== Dataset

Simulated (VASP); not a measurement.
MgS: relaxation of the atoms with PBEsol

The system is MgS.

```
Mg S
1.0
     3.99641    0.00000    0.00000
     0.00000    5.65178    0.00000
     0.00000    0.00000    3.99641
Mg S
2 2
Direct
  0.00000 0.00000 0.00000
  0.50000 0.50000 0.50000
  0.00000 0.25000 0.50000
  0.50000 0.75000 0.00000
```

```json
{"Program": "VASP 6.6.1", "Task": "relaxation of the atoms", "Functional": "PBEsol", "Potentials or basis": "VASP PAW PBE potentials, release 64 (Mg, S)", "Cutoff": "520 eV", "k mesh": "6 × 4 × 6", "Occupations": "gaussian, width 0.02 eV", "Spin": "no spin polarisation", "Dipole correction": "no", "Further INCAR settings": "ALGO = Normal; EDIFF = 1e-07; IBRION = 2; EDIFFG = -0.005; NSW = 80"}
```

====

_Activity_:
For every line in the material, write out an exact copy.

_Exercise response_:
Simulated (VASP); not a measurement.
MgS: relaxation of the atoms with PBEsol

The system is MgS.

```
Mg S
1.0
     3.99641    0.00000    0.00000
     0.00000    5.65178    0.00000
     0.00000    0.00000    3.99641
Mg S
2 2
Direct
  0.00000 0.00000 0.00000
  0.50000 0.50000 0.50000
  0.00000 0.25000 0.50000
  0.50000 0.75000 0.00000
```

```json
{"Program": "VASP 6.6.1", "Task": "relaxation of the atoms", "Functional": "PBEsol", "Potentials or basis": "VASP PAW PBE potentials, release 64 (Mg, S)", "Cutoff": "520 eV", "k mesh": "6 × 4 × 6", "Occupations": "gaussian, width 0.02 eV", "Spin": "no spin polarisation", "Dipole correction": "no", "Further INCAR settings": "ALGO = Normal; EDIFF = 1e-07; IBRION = 2; EDIFFG = -0.005; NSW = 80"}
```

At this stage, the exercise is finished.